- Work item: Please give back, word for word, each line from the start of the entries through the one in which "mesh | 6 × 6 × 1 |" is found.

- Material supplied:
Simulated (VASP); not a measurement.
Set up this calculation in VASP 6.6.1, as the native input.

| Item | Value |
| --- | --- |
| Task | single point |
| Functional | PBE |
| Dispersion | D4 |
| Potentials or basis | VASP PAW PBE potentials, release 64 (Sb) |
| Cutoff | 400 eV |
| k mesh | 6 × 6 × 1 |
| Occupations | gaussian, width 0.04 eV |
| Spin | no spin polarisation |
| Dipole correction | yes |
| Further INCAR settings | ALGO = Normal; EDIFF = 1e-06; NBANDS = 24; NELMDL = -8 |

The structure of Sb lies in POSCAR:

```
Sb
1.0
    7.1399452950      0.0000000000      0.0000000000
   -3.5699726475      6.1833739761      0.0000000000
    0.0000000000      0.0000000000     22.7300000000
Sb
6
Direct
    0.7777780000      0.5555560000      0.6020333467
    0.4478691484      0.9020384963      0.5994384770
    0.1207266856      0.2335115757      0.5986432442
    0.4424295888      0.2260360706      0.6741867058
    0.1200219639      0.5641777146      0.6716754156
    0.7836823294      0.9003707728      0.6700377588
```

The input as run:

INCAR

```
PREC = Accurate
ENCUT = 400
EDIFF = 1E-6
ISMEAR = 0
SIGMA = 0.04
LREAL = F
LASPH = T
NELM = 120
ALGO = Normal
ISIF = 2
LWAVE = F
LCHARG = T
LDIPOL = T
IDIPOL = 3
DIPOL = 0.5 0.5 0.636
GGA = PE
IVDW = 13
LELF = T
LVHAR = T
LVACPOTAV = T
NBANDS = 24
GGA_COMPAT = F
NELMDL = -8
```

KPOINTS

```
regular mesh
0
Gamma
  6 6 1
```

- Task result:
Simulated (VASP); not a measurement.
Set up this calculation in VASP 6.6.1, as the native input.

| Item | Value |
| --- | --- |
| Task | single point |
| Functional | PBE |
| Dispersion | D4 |
| Potentials or basis | VASP PAW PBE potentials, release 64 (Sb) |
| Cutoff | 400 eV |
| k mesh | 6 × 6 × 1 |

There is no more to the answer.